** Activity **
Keep only the lines from the top of the listing through the one with "### Which nucleus", and reproduce them unaltered.

──────── Information supplied ────────
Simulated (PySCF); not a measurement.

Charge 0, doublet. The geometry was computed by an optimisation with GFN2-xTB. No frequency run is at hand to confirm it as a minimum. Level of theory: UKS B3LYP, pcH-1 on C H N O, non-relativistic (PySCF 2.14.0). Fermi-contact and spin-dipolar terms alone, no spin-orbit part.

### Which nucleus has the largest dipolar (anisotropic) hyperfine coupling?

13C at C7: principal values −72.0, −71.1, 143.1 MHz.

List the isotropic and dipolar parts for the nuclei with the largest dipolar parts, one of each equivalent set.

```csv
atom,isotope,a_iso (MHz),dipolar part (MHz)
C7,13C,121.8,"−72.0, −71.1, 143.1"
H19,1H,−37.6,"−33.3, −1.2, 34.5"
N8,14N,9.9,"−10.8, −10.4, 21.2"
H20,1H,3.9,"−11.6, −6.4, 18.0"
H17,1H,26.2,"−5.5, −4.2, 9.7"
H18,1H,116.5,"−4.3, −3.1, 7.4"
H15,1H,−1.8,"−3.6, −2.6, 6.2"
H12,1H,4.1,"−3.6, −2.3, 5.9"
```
────────

** Exercise result **
Simulated (PySCF); not a measurement.

Charge 0, doublet. The geometry was computed by an optimisation with GFN2-xTB. No frequency run is at hand to confirm it as a minimum. Level of theory: UKS B3LYP, pcH-1 on C H N O, non-relativistic (PySCF 2.14.0). Fermi-contact and spin-dipolar terms alone, no spin-orbit part.

### Which nucleus has the largest dipolar (anisotropic) hyperfine coupling?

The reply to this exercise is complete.